- _ASSIGNMENT_
The required output is every entry below, copied exactly.

- _INFORMATION SHOWN_
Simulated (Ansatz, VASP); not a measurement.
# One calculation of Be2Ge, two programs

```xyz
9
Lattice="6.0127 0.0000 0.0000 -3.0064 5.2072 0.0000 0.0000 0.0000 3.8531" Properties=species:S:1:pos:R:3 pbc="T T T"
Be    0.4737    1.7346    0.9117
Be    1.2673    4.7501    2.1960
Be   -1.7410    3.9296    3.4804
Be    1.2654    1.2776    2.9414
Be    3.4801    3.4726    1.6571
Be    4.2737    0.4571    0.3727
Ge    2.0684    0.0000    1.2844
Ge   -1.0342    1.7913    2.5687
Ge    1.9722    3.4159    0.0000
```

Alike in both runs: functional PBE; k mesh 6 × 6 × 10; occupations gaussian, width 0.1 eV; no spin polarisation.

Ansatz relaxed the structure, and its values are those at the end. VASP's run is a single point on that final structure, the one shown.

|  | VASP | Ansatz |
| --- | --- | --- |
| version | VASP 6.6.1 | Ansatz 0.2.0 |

- _EXERCISE OUTPUT_
Simulated (Ansatz, VASP); not a measurement.
# One calculation of Be2Ge, two programs

```xyz
9
Lattice="6.0127 0.0000 0.0000 -3.0064 5.2072 0.0000 0.0000 0.0000 3.8531" Properties=species:S:1:pos:R:3 pbc="T T T"
Be    0.4737    1.7346    0.9117
Be    1.2673    4.7501    2.1960
Be   -1.7410    3.9296    3.4804
Be    1.2654    1.2776    2.9414
Be    3.4801    3.4726    1.6571
Be    4.2737    0.4571    0.3727
Ge    2.0684    0.0000    1.2844
Ge   -1.0342    1.7913    2.5687
Ge    1.9722    3.4159    0.0000
```

Alike in both runs: functional PBE; k mesh 6 × 6 × 10; occupations gaussian, width 0.1 eV; no spin polarisation.

Ansatz relaxed the structure, and its values are those at the end. VASP's run is a single point on that final structure, the one shown.

|  | VASP | Ansatz |
| --- | --- | --- |
| version | VASP 6.6.1 | Ansatz 0.2.0 |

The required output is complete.